### Data section
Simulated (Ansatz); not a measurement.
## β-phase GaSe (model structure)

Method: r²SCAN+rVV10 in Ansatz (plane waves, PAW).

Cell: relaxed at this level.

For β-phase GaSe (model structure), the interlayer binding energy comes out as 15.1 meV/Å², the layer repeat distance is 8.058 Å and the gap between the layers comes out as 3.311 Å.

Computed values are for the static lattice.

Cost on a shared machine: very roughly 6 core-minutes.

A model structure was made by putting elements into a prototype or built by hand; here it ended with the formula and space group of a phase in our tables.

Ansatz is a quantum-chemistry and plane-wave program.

### Requirement
Beginning at the line above with "## β-phase GaSe (model structure)" and finishing at the line with "For β-phase GaSe", return each line exactly and return nothing else.

### Your solution
## β-phase GaSe (model structure)

Method: r²SCAN+rVV10 in Ansatz (plane waves, PAW).

Cell: relaxed at this level.

For β-phase GaSe (model structure), the interlayer binding energy comes out as 15.1 meV/Å², the layer repeat distance is 8.058 Å and the gap between the layers comes out as 3.311 Å.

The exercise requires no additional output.